▶ [Work task] Your answer should consist solely of the lines from the first line of the data through the line with "Left: the surroundings", each reproduced exactly.

☆ ☆ ☆
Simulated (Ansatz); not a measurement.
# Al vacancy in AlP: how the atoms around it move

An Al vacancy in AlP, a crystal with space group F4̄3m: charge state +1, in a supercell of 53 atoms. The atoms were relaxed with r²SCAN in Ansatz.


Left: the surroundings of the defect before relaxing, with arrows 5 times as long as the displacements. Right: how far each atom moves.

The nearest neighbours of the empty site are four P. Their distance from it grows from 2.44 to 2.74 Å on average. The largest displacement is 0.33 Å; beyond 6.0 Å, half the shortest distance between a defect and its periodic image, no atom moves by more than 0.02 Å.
☆ ☆ ☆

▶ [Problem solution]
Simulated (Ansatz); not a measurement.
# Al vacancy in AlP: how the atoms around it move

An Al vacancy in AlP, a crystal with space group F4̄3m: charge state +1, in a supercell of 53 atoms. The atoms were relaxed with r²SCAN in Ansatz.


Left: the surroundings of the defect before relaxing, with arrows 5 times as long as the displacements. Right: how far each atom moves.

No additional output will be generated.